•••••

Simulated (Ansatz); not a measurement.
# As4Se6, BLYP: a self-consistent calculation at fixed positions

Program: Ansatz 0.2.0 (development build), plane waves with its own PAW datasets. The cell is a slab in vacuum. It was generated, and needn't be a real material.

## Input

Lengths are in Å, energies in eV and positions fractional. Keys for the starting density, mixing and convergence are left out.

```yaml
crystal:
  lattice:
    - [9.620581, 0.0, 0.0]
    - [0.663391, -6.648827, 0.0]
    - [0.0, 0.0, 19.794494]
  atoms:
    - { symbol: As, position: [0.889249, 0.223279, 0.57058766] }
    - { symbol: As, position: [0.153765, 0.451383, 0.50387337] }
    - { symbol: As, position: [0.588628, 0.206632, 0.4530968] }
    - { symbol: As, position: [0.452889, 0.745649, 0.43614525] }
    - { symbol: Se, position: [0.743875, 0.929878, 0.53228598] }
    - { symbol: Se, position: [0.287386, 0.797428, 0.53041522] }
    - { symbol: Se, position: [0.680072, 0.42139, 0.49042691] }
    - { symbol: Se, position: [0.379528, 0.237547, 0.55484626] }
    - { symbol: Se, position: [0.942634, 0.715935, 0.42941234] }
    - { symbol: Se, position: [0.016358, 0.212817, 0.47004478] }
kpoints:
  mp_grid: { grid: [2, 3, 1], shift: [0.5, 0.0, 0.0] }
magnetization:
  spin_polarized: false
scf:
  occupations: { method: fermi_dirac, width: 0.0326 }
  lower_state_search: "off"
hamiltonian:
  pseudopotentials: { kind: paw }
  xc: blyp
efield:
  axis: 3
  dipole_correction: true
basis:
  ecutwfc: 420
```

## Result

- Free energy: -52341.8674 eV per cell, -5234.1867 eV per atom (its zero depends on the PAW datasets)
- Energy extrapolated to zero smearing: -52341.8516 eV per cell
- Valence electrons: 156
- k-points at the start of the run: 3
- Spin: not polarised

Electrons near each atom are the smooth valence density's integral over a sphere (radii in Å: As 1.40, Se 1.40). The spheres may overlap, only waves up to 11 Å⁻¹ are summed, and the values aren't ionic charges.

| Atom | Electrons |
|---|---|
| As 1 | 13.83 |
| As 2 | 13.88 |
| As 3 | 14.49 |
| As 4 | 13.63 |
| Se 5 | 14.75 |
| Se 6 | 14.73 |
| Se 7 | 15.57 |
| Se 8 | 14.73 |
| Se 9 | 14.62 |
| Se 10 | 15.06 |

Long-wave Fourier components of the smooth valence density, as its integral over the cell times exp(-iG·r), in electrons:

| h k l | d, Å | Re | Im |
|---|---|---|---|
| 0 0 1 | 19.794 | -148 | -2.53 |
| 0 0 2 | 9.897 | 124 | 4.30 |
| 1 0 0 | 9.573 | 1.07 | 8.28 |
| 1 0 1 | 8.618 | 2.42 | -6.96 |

•••••

WORK REQUEST: Give back exactly the lines of the listing above, starting with its first line and ending with the line that holds "- Spin: not polarised".

RESPONSE BOX:
Simulated (Ansatz); not a measurement.
# As4Se6, BLYP: a self-consistent calculation at fixed positions

Program: Ansatz 0.2.0 (development build), plane waves with its own PAW datasets. The cell is a slab in vacuum. It was generated, and needn't be a real material.

## Input

Lengths are in Å, energies in eV and positions fractional. Keys for the starting density, mixing and convergence are left out.

```yaml
crystal:
  lattice:
    - [9.620581, 0.0, 0.0]
    - [0.663391, -6.648827, 0.0]
    - [0.0, 0.0, 19.794494]
  atoms:
    - { symbol: As, position: [0.889249, 0.223279, 0.57058766] }
    - { symbol: As, position: [0.153765, 0.451383, 0.50387337] }
    - { symbol: As, position: [0.588628, 0.206632, 0.4530968] }
    - { symbol: As, position: [0.452889, 0.745649, 0.43614525] }
    - { symbol: Se, position: [0.743875, 0.929878, 0.53228598] }
    - { symbol: Se, position: [0.287386, 0.797428, 0.53041522] }
    - { symbol: Se, position: [0.680072, 0.42139, 0.49042691] }
    - { symbol: Se, position: [0.379528, 0.237547, 0.55484626] }
    - { symbol: Se, position: [0.942634, 0.715935, 0.42941234] }
    - { symbol: Se, position: [0.016358, 0.212817, 0.47004478] }
kpoints:
  mp_grid: { grid: [2, 3, 1], shift: [0.5, 0.0, 0.0] }
magnetization:
  spin_polarized: false
scf:
  occupations: { method: fermi_dirac, width: 0.0326 }
  lower_state_search: "off"
hamiltonian:
  pseudopotentials: { kind: paw }
  xc: blyp
efield:
  axis: 3
  dipole_correction: true
basis:
  ecutwfc: 420
```

## Result

- Free energy: -52341.8674 eV per cell, -5234.1867 eV per atom (its zero depends on the PAW datasets)
- Energy extrapolated to zero smearing: -52341.8516 eV per cell
- Valence electrons: 156
- k-points at the start of the run: 3
- Spin: not polarised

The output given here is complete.